— PROVIDED INFORMATION —
※

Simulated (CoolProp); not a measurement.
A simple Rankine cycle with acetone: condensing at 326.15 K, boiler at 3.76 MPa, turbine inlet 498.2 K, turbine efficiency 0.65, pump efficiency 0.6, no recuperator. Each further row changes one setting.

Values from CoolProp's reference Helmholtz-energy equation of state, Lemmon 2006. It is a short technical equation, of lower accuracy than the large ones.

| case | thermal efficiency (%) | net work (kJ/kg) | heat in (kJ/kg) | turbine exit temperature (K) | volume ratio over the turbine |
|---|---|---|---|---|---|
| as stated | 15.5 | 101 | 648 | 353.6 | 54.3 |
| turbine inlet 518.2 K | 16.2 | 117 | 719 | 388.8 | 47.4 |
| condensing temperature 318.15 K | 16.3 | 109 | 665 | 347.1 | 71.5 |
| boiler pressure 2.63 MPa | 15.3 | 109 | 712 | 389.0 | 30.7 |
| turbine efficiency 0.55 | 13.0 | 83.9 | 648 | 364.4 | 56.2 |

※

— WORK INSTRUCTION —
Please output only the lines from the first line of the entries through the line with "389.0 | 30.7 |", both included, exactly as written.

— WORKED SOLUTION —
Simulated (CoolProp); not a measurement.
A simple Rankine cycle with acetone: condensing at 326.15 K, boiler at 3.76 MPa, turbine inlet 498.2 K, turbine efficiency 0.65, pump efficiency 0.6, no recuperator. Each further row changes one setting.

Values from CoolProp's reference Helmholtz-energy equation of state, Lemmon 2006. It is a short technical equation, of lower accuracy than the large ones.

| case | thermal efficiency (%) | net work (kJ/kg) | heat in (kJ/kg) | turbine exit temperature (K) | volume ratio over the turbine |
|---|---|---|---|---|---|
| as stated | 15.5 | 101 | 648 | 353.6 | 54.3 |
| turbine inlet 518.2 K | 16.2 | 117 | 719 | 388.8 | 47.4 |
| condensing temperature 318.15 K | 16.3 | 109 | 665 | 347.1 | 71.5 |
| boiler pressure 2.63 MPa | 15.3 | 109 | 712 | 389.0 | 30.7 |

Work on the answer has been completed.